BEGIN ENTRIES PROVIDED

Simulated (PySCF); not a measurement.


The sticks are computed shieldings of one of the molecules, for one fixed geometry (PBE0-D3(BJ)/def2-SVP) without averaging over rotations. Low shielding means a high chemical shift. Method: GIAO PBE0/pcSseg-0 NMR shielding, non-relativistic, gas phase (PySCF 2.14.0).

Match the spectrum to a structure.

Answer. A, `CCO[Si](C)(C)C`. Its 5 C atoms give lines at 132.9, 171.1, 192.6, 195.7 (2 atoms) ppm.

END ENTRIES PROVIDED

**ASSIGNMENT:** Nothing beyond the line containing "Match the spectrum to a structure." is to be output; the lines above, from the first one onward to that line, are to be transcribed exactly.

**TASK ANSWER:**
Simulated (PySCF); not a measurement.


The sticks are computed shieldings of one of the molecules, for one fixed geometry (PBE0-D3(BJ)/def2-SVP) without averaging over rotations. Low shielding means a high chemical shift. Method: GIAO PBE0/pcSseg-0 NMR shielding, non-relativistic, gas phase (PySCF 2.14.0).

Match the spectrum to a structure.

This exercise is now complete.